○ ○ ○ ○ ○ ○ ○

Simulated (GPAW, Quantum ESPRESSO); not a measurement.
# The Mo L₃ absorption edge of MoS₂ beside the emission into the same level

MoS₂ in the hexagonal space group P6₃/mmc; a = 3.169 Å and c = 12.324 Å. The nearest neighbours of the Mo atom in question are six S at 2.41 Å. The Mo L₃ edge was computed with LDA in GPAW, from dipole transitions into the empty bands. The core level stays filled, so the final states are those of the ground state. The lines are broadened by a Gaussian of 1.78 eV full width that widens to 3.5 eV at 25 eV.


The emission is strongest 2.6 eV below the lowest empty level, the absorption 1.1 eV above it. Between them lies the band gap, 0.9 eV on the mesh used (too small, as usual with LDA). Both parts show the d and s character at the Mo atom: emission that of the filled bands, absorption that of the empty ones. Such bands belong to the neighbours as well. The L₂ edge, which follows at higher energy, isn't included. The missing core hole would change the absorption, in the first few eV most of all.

○ ○ ○ ○ ○ ○ ○

=== WORK ORDER ===
In the data above, find the line with "# The Mo L₃" and the line with "MoS₂ in the". Retype both, plus every line between them, exactly.

=== WRITTEN RESPONSE ===
# The Mo L₃ absorption edge of MoS₂ beside the emission into the same level

MoS₂ in the hexagonal space group P6₃/mmc; a = 3.169 Å and c = 12.324 Å. The nearest neighbours of the Mo atom in question are six S at 2.41 Å. The Mo L₃ edge was computed with LDA in GPAW, from dipole transitions into the empty bands. The core level stays filled, so the final states are those of the ground state. The lines are broadened by a Gaussian of 1.78 eV full width that widens to 3.5 eV at 25 eV.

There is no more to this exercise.